-------- GIVEN ENTRIES

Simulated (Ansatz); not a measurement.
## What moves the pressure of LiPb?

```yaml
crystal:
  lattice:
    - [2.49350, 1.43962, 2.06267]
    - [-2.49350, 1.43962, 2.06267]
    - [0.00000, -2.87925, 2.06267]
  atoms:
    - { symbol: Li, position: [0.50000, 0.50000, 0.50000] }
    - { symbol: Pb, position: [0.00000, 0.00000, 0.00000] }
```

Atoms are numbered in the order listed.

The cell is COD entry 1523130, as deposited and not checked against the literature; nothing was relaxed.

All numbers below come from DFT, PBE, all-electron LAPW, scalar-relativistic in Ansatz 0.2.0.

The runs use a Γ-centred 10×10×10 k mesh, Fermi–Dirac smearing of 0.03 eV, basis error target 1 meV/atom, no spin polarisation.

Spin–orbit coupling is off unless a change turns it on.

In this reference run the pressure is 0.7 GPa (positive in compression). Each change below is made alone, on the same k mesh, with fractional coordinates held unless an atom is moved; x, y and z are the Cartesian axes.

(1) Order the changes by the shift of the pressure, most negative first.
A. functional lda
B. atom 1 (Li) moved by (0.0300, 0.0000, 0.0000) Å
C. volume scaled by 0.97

----------------

**ACTIVITY**.
Give back the entries exactly. Omit none of them.

**EXPECTED ANSWER**.
Simulated (Ansatz); not a measurement.
## What moves the pressure of LiPb?

```yaml
crystal:
  lattice:
    - [2.49350, 1.43962, 2.06267]
    - [-2.49350, 1.43962, 2.06267]
    - [0.00000, -2.87925, 2.06267]
  atoms:
    - { symbol: Li, position: [0.50000, 0.50000, 0.50000] }
    - { symbol: Pb, position: [0.00000, 0.00000, 0.00000] }
```

Atoms are numbered in the order listed.

The cell is COD entry 1523130, as deposited and not checked against the literature; nothing was relaxed.

All numbers below come from DFT, PBE, all-electron LAPW, scalar-relativistic in Ansatz 0.2.0.

The runs use a Γ-centred 10×10×10 k mesh, Fermi–Dirac smearing of 0.03 eV, basis error target 1 meV/atom, no spin polarisation.

Spin–orbit coupling is off unless a change turns it on.

In this reference run the pressure is 0.7 GPa (positive in compression). Each change below is made alone, on the same k mesh, with fractional coordinates held unless an atom is moved; x, y and z are the Cartesian axes.

(1) Order the changes by the shift of the pressure, most negative first.
A. functional lda
B. atom 1 (Li) moved by (0.0300, 0.0000, 0.0000) Å
C. volume scaled by 0.97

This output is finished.